Work request ::
Please retype the material beneath this task exactly, starting with its first line and finishing with the line containing "-0.14 | 0.57 |".

Excerpted data ::
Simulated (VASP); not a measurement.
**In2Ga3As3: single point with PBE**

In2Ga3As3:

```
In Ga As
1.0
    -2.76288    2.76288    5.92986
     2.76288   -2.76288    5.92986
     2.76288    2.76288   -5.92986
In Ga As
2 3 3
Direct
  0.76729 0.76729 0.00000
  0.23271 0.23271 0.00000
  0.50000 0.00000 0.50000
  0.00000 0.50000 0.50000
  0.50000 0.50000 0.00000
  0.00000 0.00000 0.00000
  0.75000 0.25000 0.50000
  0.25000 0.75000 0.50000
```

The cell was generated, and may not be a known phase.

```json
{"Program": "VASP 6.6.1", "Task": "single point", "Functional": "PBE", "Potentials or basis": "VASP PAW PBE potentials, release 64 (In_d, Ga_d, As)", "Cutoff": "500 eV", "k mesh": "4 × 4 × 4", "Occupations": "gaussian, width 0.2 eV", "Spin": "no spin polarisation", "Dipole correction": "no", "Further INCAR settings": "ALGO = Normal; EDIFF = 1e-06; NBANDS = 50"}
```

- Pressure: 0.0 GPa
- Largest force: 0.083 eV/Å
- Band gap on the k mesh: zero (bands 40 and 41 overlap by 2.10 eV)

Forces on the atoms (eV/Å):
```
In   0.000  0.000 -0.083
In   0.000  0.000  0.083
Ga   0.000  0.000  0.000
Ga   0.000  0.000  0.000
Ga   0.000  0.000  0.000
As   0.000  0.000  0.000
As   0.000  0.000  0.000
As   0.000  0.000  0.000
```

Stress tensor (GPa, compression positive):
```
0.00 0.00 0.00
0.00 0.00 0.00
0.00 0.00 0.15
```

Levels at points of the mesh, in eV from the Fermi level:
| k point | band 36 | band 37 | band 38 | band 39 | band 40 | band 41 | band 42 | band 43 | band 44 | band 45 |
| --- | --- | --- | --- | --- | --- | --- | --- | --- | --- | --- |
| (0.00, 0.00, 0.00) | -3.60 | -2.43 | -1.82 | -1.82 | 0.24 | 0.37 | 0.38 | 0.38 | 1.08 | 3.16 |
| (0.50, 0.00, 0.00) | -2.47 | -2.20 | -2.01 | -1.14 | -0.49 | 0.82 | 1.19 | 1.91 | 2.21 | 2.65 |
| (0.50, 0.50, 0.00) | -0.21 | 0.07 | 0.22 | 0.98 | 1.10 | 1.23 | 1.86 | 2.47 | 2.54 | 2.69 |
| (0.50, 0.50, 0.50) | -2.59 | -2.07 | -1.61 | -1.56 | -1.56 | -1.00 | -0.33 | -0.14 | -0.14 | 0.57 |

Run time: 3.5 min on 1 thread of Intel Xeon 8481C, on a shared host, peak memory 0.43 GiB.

Reply ::
Simulated (VASP); not a measurement.
**In2Ga3As3: single point with PBE**

In2Ga3As3:

```
In Ga As
1.0
    -2.76288    2.76288    5.92986
     2.76288   -2.76288    5.92986
     2.76288    2.76288   -5.92986
In Ga As
2 3 3
Direct
  0.76729 0.76729 0.00000
  0.23271 0.23271 0.00000
  0.50000 0.00000 0.50000
  0.00000 0.50000 0.50000
  0.50000 0.50000 0.00000
  0.00000 0.00000 0.00000
  0.75000 0.25000 0.50000
  0.25000 0.75000 0.50000
```

The cell was generated, and may not be a known phase.

```json
{"Program": "VASP 6.6.1", "Task": "single point", "Functional": "PBE", "Potentials or basis": "VASP PAW PBE potentials, release 64 (In_d, Ga_d, As)", "Cutoff": "500 eV", "k mesh": "4 × 4 × 4", "Occupations": "gaussian, width 0.2 eV", "Spin": "no spin polarisation", "Dipole correction": "no", "Further INCAR settings": "ALGO = Normal; EDIFF = 1e-06; NBANDS = 50"}
```

- Pressure: 0.0 GPa
- Largest force: 0.083 eV/Å
- Band gap on the k mesh: zero (bands 40 and 41 overlap by 2.10 eV)

Forces on the atoms (eV/Å):
```
In   0.000  0.000 -0.083
In   0.000  0.000  0.083
Ga   0.000  0.000  0.000
Ga   0.000  0.000  0.000
Ga   0.000  0.000  0.000
As   0.000  0.000  0.000
As   0.000  0.000  0.000
As   0.000  0.000  0.000
```

Stress tensor (GPa, compression positive):
```
0.00 0.00 0.00
0.00 0.00 0.00
0.00 0.00 0.15
```

Levels at points of the mesh, in eV from the Fermi level:
| k point | band 36 | band 37 | band 38 | band 39 | band 40 | band 41 | band 42 | band 43 | band 44 | band 45 |
| --- | --- | --- | --- | --- | --- | --- | --- | --- | --- | --- |
| (0.00, 0.00, 0.00) | -3.60 | -2.43 | -1.82 | -1.82 | 0.24 | 0.37 | 0.38 | 0.38 | 1.08 | 3.16 |
| (0.50, 0.00, 0.00) | -2.47 | -2.20 | -2.01 | -1.14 | -0.49 | 0.82 | 1.19 | 1.91 | 2.21 | 2.65 |
| (0.50, 0.50, 0.00) | -0.21 | 0.07 | 0.22 | 0.98 | 1.10 | 1.23 | 1.86 | 2.47 | 2.54 | 2.69 |
| (0.50, 0.50, 0.50) | -2.59 | -2.07 | -1.61 | -1.56 | -1.56 | -1.00 | -0.33 | -0.14 | -0.14 | 0.57 |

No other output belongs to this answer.